→ **Requirement**
Return each line exactly as written. Begin with the first line of the entries and end with the line that has "Question: by how".

====

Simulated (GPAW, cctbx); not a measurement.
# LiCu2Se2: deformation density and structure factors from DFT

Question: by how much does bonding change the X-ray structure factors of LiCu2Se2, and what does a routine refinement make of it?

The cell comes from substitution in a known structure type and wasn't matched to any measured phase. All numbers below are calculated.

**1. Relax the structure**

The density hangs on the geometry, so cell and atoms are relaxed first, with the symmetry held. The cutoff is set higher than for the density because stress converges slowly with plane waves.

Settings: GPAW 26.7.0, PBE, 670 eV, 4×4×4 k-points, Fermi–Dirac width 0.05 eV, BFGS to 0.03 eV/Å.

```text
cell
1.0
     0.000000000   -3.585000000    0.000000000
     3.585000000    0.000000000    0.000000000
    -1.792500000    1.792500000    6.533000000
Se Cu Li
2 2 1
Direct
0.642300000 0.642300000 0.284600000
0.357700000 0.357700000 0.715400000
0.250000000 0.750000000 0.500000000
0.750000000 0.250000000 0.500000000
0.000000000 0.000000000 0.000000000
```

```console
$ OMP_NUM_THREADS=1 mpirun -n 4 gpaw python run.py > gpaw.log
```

====

→ **Exercise response**
Simulated (GPAW, cctbx); not a measurement.
# LiCu2Se2: deformation density and structure factors from DFT

Question: by how much does bonding change the X-ray structure factors of LiCu2Se2, and what does a routine refinement make of it?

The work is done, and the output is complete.